▶ [WORK REQUEST]
Starting with the first line below, reproduce each line exactly until you have included the one bearing "The band gap decreases".

▶ [INFORMATION]
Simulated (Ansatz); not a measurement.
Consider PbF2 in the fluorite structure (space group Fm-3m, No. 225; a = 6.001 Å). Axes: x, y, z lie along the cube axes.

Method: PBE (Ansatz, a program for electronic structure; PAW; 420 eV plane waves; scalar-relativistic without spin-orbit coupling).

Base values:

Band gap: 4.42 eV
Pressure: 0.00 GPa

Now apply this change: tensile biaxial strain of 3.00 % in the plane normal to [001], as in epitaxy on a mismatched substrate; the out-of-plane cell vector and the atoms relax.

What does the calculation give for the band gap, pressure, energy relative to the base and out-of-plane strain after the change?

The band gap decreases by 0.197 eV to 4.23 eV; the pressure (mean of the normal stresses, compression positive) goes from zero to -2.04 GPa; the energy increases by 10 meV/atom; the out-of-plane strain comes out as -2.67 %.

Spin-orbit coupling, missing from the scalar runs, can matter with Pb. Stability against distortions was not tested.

▶ [YOUR RESPONSE]
Simulated (Ansatz); not a measurement.
Consider PbF2 in the fluorite structure (space group Fm-3m, No. 225; a = 6.001 Å). Axes: x, y, z lie along the cube axes.

Method: PBE (Ansatz, a program for electronic structure; PAW; 420 eV plane waves; scalar-relativistic without spin-orbit coupling).

Base values:

Band gap: 4.42 eV
Pressure: 0.00 GPa

Now apply this change: tensile biaxial strain of 3.00 % in the plane normal to [001], as in epitaxy on a mismatched substrate; the out-of-plane cell vector and the atoms relax.

What does the calculation give for the band gap, pressure, energy relative to the base and out-of-plane strain after the change?

The band gap decreases by 0.197 eV to 4.23 eV; the pressure (mean of the normal stresses, compression positive) goes from zero to -2.04 GPa; the energy increases by 10 meV/atom; the out-of-plane strain comes out as -2.67 %.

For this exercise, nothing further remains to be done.